◆ Source data ◆
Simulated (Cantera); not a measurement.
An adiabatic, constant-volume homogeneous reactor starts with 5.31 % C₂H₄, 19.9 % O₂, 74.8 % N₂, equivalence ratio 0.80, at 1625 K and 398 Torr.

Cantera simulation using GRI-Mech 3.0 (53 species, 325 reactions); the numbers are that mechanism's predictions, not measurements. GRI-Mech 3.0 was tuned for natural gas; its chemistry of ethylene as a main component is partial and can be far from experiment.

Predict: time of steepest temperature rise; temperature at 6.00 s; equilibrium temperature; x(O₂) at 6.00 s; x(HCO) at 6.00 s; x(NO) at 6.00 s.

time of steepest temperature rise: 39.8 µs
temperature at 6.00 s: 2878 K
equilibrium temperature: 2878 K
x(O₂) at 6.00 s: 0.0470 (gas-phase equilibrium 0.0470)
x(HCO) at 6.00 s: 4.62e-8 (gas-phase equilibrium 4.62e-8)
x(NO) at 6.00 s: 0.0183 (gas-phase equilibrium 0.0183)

◆ Action item ◆
The answer should contain only the lines from the first line of the entries through the line holding "x(HCO) at 6.00 s: 4.62e-8", each exactly as written.

◆ Exercise answer ◆
Simulated (Cantera); not a measurement.
An adiabatic, constant-volume homogeneous reactor starts with 5.31 % C₂H₄, 19.9 % O₂, 74.8 % N₂, equivalence ratio 0.80, at 1625 K and 398 Torr.

Cantera simulation using GRI-Mech 3.0 (53 species, 325 reactions); the numbers are that mechanism's predictions, not measurements. GRI-Mech 3.0 was tuned for natural gas; its chemistry of ethylene as a main component is partial and can be far from experiment.

Predict: time of steepest temperature rise; temperature at 6.00 s; equilibrium temperature; x(O₂) at 6.00 s; x(HCO) at 6.00 s; x(NO) at 6.00 s.

time of steepest temperature rise: 39.8 µs
temperature at 6.00 s: 2878 K
equilibrium temperature: 2878 K
x(O₂) at 6.00 s: 0.0470 (gas-phase equilibrium 0.0470)
x(HCO) at 6.00 s: 4.62e-8 (gas-phase equilibrium 4.62e-8)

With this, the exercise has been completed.